* **DATA LISTING**:
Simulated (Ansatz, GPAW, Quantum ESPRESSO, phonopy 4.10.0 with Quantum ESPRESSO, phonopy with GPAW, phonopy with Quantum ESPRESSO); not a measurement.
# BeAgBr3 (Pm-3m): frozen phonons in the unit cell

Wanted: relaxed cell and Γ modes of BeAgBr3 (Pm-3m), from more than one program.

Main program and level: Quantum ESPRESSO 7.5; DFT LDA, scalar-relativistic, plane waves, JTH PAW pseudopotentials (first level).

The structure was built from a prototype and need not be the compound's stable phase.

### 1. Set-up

* **WORK REQUEST**:
The records above need to be retyped exactly.

* **TASK ANSWER**:
Simulated (Ansatz, GPAW, Quantum ESPRESSO, phonopy 4.10.0 with Quantum ESPRESSO, phonopy with GPAW, phonopy with Quantum ESPRESSO); not a measurement.
# BeAgBr3 (Pm-3m): frozen phonons in the unit cell

Wanted: relaxed cell and Γ modes of BeAgBr3 (Pm-3m), from more than one program.

Main program and level: Quantum ESPRESSO 7.5; DFT LDA, scalar-relativistic, plane waves, JTH PAW pseudopotentials (first level).

The structure was built from a prototype and need not be the compound's stable phase.

### 1. Set-up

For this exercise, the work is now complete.